### ASSIGNED TASK
What follows is a block of records; reproduce all of it verbatim.

### EXTRACTED ENTRIES
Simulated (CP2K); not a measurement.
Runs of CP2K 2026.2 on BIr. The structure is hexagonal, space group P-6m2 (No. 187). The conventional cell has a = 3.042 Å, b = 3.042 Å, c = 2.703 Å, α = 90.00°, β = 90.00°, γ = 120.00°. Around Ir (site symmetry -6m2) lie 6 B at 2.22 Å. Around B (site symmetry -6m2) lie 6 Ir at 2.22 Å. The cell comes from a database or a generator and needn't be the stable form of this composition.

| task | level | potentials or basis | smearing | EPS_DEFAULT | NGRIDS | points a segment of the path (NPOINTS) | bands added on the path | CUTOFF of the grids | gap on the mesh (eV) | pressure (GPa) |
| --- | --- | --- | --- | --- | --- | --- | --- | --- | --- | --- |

### TASK RESULT
Simulated (CP2K); not a measurement.
Runs of CP2K 2026.2 on BIr. The structure is hexagonal, space group P-6m2 (No. 187). The conventional cell has a = 3.042 Å, b = 3.042 Å, c = 2.703 Å, α = 90.00°, β = 90.00°, γ = 120.00°. Around Ir (site symmetry -6m2) lie 6 B at 2.22 Å. Around B (site symmetry -6m2) lie 6 Ir at 2.22 Å. The cell comes from a database or a generator and needn't be the stable form of this composition.

| task | level | potentials or basis | smearing | EPS_DEFAULT | NGRIDS | points a segment of the path (NPOINTS) | bands added on the path | CUTOFF of the grids | gap on the mesh (eV) | pressure (GPa) |
| --- | --- | --- | --- | --- | --- | --- | --- | --- | --- | --- |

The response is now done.